● Activity
Copy, word for word, each line of the data below from the first through the line containing "# O3BaZr, PBE: a", and stop there.

** Dataset records follows **
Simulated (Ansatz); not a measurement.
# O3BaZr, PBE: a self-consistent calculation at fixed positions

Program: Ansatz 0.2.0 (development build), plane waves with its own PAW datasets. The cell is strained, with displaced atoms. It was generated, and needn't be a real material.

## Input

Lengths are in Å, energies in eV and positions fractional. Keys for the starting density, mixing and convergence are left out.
** End of Dataset records **

● Task answer
Simulated (Ansatz); not a measurement.
# O3BaZr, PBE: a self-consistent calculation at fixed positions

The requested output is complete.